####

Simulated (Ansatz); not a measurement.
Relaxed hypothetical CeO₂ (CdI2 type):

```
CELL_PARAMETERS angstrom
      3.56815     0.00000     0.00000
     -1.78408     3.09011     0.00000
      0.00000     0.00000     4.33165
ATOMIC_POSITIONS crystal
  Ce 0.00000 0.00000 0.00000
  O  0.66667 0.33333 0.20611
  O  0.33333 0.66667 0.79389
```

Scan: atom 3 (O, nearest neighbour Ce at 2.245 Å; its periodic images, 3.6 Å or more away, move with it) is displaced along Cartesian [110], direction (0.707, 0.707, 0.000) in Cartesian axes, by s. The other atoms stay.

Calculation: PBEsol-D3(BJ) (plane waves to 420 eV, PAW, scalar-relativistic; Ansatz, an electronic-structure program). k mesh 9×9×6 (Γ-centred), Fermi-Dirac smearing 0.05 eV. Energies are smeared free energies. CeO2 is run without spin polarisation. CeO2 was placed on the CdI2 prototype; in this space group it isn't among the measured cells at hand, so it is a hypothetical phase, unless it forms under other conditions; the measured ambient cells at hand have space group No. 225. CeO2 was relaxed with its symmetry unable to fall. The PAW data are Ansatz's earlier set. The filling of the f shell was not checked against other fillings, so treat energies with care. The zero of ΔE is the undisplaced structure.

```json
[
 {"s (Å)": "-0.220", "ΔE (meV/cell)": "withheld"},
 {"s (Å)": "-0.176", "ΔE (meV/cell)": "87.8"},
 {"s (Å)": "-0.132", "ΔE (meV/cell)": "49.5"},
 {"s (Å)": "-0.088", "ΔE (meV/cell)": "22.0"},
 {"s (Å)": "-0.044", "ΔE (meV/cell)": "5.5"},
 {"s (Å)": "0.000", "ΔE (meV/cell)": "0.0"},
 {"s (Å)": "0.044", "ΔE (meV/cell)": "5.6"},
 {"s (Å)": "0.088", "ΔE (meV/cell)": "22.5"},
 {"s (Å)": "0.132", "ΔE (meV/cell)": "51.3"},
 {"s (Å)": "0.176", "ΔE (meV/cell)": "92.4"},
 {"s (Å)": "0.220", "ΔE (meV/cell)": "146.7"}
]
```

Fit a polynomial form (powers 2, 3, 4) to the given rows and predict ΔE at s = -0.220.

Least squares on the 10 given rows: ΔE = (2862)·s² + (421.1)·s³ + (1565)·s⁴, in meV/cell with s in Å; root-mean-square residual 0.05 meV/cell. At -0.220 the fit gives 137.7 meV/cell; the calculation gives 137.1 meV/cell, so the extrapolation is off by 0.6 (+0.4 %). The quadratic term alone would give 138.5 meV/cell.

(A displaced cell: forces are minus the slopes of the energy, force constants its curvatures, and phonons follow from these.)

####

■ **Requirement**
Retype only this range exactly: the first line of the data through the line where "Scan: atom 3" appears.

■ **Solution**
Simulated (Ansatz); not a measurement.
Relaxed hypothetical CeO₂ (CdI2 type):

```
CELL_PARAMETERS angstrom
      3.56815     0.00000     0.00000
     -1.78408     3.09011     0.00000
      0.00000     0.00000     4.33165
ATOMIC_POSITIONS crystal
  Ce 0.00000 0.00000 0.00000
  O  0.66667 0.33333 0.20611
  O  0.33333 0.66667 0.79389
```

Scan: atom 3 (O, nearest neighbour Ce at 2.245 Å; its periodic images, 3.6 Å or more away, move with it) is displaced along Cartesian [110], direction (0.707, 0.707, 0.000) in Cartesian axes, by s. The other atoms stay.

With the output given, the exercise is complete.